**Supplied records:**
========================================

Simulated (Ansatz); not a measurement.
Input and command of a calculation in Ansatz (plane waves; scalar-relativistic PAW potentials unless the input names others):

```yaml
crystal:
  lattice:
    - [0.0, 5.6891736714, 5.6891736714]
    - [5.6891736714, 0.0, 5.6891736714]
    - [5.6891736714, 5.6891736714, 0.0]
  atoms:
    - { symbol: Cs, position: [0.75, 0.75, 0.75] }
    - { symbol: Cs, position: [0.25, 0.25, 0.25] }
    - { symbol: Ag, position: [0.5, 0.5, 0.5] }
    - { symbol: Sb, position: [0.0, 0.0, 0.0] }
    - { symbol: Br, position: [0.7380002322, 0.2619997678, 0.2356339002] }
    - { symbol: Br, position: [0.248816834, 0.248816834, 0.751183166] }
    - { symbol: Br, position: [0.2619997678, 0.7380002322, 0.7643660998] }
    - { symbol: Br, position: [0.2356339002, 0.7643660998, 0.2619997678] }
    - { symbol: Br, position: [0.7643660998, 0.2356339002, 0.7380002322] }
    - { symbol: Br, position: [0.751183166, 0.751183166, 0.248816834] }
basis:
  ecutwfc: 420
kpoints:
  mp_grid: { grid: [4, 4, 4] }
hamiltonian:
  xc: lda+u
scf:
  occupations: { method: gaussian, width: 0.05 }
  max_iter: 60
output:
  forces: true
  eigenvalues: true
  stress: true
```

========================================

**Action item:** Transcribe the listing above exactly, including every line.

**Solution:**
Simulated (Ansatz); not a measurement.
Input and command of a calculation in Ansatz (plane waves; scalar-relativistic PAW potentials unless the input names others):

```yaml
crystal:
  lattice:
    - [0.0, 5.6891736714, 5.6891736714]
    - [5.6891736714, 0.0, 5.6891736714]
    - [5.6891736714, 5.6891736714, 0.0]
  atoms:
    - { symbol: Cs, position: [0.75, 0.75, 0.75] }
    - { symbol: Cs, position: [0.25, 0.25, 0.25] }
    - { symbol: Ag, position: [0.5, 0.5, 0.5] }
    - { symbol: Sb, position: [0.0, 0.0, 0.0] }
    - { symbol: Br, position: [0.7380002322, 0.2619997678, 0.2356339002] }
    - { symbol: Br, position: [0.248816834, 0.248816834, 0.751183166] }
    - { symbol: Br, position: [0.2619997678, 0.7380002322, 0.7643660998] }
    - { symbol: Br, position: [0.2356339002, 0.7643660998, 0.2619997678] }
    - { symbol: Br, position: [0.7643660998, 0.2356339002, 0.7380002322] }
    - { symbol: Br, position: [0.751183166, 0.751183166, 0.248816834] }
basis:
  ecutwfc: 420
kpoints:
  mp_grid: { grid: [4, 4, 4] }
hamiltonian:
  xc: lda+u
scf:
  occupations: { method: gaussian, width: 0.05 }
  max_iter: 60
output:
  forces: true
  eigenvalues: true
  stress: true
```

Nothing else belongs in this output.